### [Provided material]
- - - -
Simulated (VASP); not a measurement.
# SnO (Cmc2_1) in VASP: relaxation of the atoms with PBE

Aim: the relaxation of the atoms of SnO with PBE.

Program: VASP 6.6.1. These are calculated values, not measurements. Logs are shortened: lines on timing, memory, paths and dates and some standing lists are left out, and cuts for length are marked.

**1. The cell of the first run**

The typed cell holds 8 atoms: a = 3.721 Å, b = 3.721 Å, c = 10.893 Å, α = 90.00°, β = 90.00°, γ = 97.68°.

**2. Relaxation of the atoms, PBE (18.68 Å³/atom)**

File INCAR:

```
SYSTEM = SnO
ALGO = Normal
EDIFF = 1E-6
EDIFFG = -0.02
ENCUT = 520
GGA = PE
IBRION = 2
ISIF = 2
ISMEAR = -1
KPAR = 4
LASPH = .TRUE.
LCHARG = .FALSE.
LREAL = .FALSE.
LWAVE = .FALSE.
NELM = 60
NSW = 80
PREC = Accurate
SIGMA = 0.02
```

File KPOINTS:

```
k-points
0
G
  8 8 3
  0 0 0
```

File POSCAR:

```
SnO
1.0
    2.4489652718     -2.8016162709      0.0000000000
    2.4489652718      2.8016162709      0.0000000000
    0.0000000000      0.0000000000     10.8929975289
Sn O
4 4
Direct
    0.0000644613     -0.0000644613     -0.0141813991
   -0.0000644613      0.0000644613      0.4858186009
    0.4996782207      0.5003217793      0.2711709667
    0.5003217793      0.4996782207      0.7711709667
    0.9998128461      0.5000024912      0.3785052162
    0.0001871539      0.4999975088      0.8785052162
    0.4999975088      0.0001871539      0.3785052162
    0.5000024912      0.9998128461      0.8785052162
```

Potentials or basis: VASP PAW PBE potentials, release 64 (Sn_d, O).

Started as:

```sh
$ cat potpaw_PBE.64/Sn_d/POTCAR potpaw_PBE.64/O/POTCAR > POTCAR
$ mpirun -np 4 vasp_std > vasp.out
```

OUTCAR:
- - - -

### [Exercise]
Would you return each line of the material above, unchanged, from the first one through the line where "Aim: the relaxation" appears?

### [Response area]
Simulated (VASP); not a measurement.
# SnO (Cmc2_1) in VASP: relaxation of the atoms with PBE

Aim: the relaxation of the atoms of SnO with PBE.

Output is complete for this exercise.